→ **Brief**
For every line in the material, print that line exactly.

→ **Information**
•••••

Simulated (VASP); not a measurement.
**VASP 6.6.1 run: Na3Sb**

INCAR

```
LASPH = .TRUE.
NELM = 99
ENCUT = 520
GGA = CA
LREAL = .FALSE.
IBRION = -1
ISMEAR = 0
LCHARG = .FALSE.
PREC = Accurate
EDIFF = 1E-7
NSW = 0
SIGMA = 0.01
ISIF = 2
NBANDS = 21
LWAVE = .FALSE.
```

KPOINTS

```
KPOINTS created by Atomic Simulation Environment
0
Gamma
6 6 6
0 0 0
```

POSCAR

•••••

→ **Response box**
Simulated (VASP); not a measurement.
**VASP 6.6.1 run: Na3Sb**

INCAR

```
LASPH = .TRUE.
NELM = 99
ENCUT = 520
GGA = CA
LREAL = .FALSE.
IBRION = -1
ISMEAR = 0
LCHARG = .FALSE.
PREC = Accurate
EDIFF = 1E-7
NSW = 0
SIGMA = 0.01
ISIF = 2
NBANDS = 21
LWAVE = .FALSE.
```

KPOINTS

```
KPOINTS created by Atomic Simulation Environment
0
Gamma
6 6 6
0 0 0
```

POSCAR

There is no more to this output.